═════ Data listing ═════
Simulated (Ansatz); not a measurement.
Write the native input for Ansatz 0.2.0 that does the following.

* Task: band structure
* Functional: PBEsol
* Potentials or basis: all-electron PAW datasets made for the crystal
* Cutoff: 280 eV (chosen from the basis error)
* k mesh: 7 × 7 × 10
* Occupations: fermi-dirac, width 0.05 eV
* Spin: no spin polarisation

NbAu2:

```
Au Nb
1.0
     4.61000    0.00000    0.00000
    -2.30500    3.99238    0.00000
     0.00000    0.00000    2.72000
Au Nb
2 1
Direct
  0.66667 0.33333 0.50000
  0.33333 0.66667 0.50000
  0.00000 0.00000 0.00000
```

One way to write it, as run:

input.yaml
═════

| Assigned task |
What's wanted is each line above, transcribed with nothing altered.

| Written solution |
Simulated (Ansatz); not a measurement.
Write the native input for Ansatz 0.2.0 that does the following.

* Task: band structure
* Functional: PBEsol
* Potentials or basis: all-electron PAW datasets made for the crystal
* Cutoff: 280 eV (chosen from the basis error)
* k mesh: 7 × 7 × 10
* Occupations: fermi-dirac, width 0.05 eV
* Spin: no spin polarisation

NbAu2:

```
Au Nb
1.0
     4.61000    0.00000    0.00000
    -2.30500    3.99238    0.00000
     0.00000    0.00000    2.72000
Au Nb
2 1
Direct
  0.66667 0.33333 0.50000
  0.33333 0.66667 0.50000
  0.00000 0.00000 0.00000
```

One way to write it, as run:

input.yaml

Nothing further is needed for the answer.